Required action – Your task is to reproduce the entries below word for word.

Recorded data –
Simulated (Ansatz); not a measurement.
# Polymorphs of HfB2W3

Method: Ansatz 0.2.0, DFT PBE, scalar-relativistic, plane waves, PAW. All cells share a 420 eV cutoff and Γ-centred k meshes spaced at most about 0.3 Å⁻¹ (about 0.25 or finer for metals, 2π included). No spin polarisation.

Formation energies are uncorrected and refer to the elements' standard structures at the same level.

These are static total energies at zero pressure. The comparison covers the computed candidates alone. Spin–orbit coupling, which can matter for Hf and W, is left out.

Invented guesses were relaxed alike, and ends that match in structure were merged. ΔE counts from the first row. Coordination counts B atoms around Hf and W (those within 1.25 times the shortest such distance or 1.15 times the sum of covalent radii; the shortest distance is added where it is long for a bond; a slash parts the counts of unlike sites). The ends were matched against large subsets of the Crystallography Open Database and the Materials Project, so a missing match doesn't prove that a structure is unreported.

Task response –
Simulated (Ansatz); not a measurement.
# Polymorphs of HfB2W3

Method: Ansatz 0.2.0, DFT PBE, scalar-relativistic, plane waves, PAW. All cells share a 420 eV cutoff and Γ-centred k meshes spaced at most about 0.3 Å⁻¹ (about 0.25 or finer for metals, 2π included). No spin polarisation.

Formation energies are uncorrected and refer to the elements' standard structures at the same level.

These are static total energies at zero pressure. The comparison covers the computed candidates alone. Spin–orbit coupling, which can matter for Hf and W, is left out.

Invented guesses were relaxed alike, and ends that match in structure were merged. ΔE counts from the first row. Coordination counts B atoms around Hf and W (those within 1.25 times the shortest such distance or 1.15 times the sum of covalent radii; the shortest distance is added where it is long for a bond; a slash parts the counts of unlike sites). The ends were matched against large subsets of the Crystallography Open Database and the Materials Project, so a missing match doesn't prove that a structure is unreported.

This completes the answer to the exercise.